##############################

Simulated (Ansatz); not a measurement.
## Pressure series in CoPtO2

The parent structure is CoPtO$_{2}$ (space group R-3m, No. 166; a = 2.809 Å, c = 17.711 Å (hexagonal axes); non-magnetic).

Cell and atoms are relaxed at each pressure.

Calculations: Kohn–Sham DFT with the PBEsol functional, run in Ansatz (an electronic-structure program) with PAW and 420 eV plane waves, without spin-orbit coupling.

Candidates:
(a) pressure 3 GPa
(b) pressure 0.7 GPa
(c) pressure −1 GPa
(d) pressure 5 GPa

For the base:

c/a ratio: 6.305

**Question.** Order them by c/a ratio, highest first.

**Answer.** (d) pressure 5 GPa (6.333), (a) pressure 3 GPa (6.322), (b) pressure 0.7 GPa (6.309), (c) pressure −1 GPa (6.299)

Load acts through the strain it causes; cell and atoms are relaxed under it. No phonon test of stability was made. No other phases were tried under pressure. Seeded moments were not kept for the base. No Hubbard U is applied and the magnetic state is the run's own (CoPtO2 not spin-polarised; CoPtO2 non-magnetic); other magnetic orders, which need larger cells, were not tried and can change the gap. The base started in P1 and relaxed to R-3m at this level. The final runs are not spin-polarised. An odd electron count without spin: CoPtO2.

##############################

→ **REQUIREMENT**: Starting with the line above that holds "## Pressure series in CoPtO2" and stopping with the line that holds "Cell and atoms are relaxed at each pressure.", reproduce each line exactly, omitting all other lines.

→ **TASK OUTPUT**:
## Pressure series in CoPtO2

The parent structure is CoPtO$_{2}$ (space group R-3m, No. 166; a = 2.809 Å, c = 17.711 Å (hexagonal axes); non-magnetic).

Cell and atoms are relaxed at each pressure.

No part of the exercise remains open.